(RECORDED INFORMATION begins)
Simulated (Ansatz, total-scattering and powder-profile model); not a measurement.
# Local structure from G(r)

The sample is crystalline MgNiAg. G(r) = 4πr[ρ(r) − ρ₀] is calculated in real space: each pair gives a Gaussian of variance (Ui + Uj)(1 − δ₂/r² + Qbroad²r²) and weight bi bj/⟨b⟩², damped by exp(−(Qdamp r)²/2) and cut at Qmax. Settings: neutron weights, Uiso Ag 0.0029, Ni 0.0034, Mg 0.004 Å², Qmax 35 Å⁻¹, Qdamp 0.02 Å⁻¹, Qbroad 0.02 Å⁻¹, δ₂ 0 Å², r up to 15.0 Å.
(RECORDED INFORMATION ends)

**WORK INSTRUCTION**
In full and without edits, repeat the listing above.

**WRITTEN ANSWER**
Simulated (Ansatz, total-scattering and powder-profile model); not a measurement.
# Local structure from G(r)

The sample is crystalline MgNiAg. G(r) = 4πr[ρ(r) − ρ₀] is calculated in real space: each pair gives a Gaussian of variance (Ui + Uj)(1 − δ₂/r² + Qbroad²r²) and weight bi bj/⟨b⟩², damped by exp(−(Qdamp r)²/2) and cut at Qmax. Settings: neutron weights, Uiso Ag 0.0029, Ni 0.0034, Mg 0.004 Å², Qmax 35 Å⁻¹, Qdamp 0.02 Å⁻¹, Qbroad 0.02 Å⁻¹, δ₂ 0 Å², r up to 15.0 Å.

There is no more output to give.